((
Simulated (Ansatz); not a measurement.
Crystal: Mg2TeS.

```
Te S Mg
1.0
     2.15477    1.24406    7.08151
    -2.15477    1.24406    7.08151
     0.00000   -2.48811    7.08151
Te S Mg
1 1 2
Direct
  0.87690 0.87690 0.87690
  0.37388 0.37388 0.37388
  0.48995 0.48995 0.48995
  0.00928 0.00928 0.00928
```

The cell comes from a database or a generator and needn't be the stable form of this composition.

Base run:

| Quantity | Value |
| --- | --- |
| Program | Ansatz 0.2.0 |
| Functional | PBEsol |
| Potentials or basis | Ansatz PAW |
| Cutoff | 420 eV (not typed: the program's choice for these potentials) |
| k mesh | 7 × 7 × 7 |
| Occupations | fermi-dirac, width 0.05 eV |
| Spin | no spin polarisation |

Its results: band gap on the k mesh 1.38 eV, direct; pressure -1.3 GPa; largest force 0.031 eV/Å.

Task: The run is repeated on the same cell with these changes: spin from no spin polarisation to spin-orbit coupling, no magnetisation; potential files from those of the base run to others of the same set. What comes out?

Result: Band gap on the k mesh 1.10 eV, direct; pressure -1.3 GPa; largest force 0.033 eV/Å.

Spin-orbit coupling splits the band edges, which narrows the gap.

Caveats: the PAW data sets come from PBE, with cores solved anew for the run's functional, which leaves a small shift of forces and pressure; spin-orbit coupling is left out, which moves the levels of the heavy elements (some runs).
))

Once the line containing "Spin-orbit coupling splits" has been retyped, stop. Begin at the first line of the material and reproduce every line up to it exactly.

* **Answer space**
Simulated (Ansatz); not a measurement.
Crystal: Mg2TeS.

```
Te S Mg
1.0
     2.15477    1.24406    7.08151
    -2.15477    1.24406    7.08151
     0.00000   -2.48811    7.08151
Te S Mg
1 1 2
Direct
  0.87690 0.87690 0.87690
  0.37388 0.37388 0.37388
  0.48995 0.48995 0.48995
  0.00928 0.00928 0.00928
```

The cell comes from a database or a generator and needn't be the stable form of this composition.

Base run:

| Quantity | Value |
| --- | --- |
| Program | Ansatz 0.2.0 |
| Functional | PBEsol |
| Potentials or basis | Ansatz PAW |
| Cutoff | 420 eV (not typed: the program's choice for these potentials) |
| k mesh | 7 × 7 × 7 |
| Occupations | fermi-dirac, width 0.05 eV |
| Spin | no spin polarisation |

Its results: band gap on the k mesh 1.38 eV, direct; pressure -1.3 GPa; largest force 0.031 eV/Å.

Task: The run is repeated on the same cell with these changes: spin from no spin polarisation to spin-orbit coupling, no magnetisation; potential files from those of the base run to others of the same set. What comes out?

Result: Band gap on the k mesh 1.10 eV, direct; pressure -1.3 GPa; largest force 0.033 eV/Å.

Spin-orbit coupling splits the band edges, which narrows the gap.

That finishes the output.